******

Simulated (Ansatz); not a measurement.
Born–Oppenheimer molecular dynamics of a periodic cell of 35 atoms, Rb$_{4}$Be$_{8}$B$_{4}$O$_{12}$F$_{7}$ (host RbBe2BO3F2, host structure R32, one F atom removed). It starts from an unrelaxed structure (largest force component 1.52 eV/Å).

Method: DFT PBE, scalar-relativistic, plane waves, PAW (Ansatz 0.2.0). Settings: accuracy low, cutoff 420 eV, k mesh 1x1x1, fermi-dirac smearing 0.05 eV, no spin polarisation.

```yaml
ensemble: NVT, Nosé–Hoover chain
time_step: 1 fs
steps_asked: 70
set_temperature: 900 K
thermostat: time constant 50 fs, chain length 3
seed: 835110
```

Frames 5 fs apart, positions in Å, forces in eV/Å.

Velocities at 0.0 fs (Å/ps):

******

• REQUIRED ACTION: Restate the entries above word for word, beginning with their first line and ending with the line holding "Frames 5 fs"; omit everything else.

• EXERCISE OUTPUT:
Simulated (Ansatz); not a measurement.
Born–Oppenheimer molecular dynamics of a periodic cell of 35 atoms, Rb$_{4}$Be$_{8}$B$_{4}$O$_{12}$F$_{7}$ (host RbBe2BO3F2, host structure R32, one F atom removed). It starts from an unrelaxed structure (largest force component 1.52 eV/Å).

Method: DFT PBE, scalar-relativistic, plane waves, PAW (Ansatz 0.2.0). Settings: accuracy low, cutoff 420 eV, k mesh 1x1x1, fermi-dirac smearing 0.05 eV, no spin polarisation.

```yaml
ensemble: NVT, Nosé–Hoover chain
time_step: 1 fs
steps_asked: 70
set_temperature: 900 K
thermostat: time constant 50 fs, chain length 3
seed: 835110
```

Frames 5 fs apart, positions in Å, forces in eV/Å.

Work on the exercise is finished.